::::
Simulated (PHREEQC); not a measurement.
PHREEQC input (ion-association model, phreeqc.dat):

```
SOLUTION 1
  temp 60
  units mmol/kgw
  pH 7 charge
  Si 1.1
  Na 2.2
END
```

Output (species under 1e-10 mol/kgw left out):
::::

REQUIRED ACTION: Copy out all of the data. Keep every word unchanged.

EXERCISE ANSWER:
Simulated (PHREEQC); not a measurement.
PHREEQC input (ion-association model, phreeqc.dat):

```
SOLUTION 1
  temp 60
  units mmol/kgw
  pH 7 charge
  Si 1.1
  Na 2.2
END
```

Output (species under 1e-10 mol/kgw left out):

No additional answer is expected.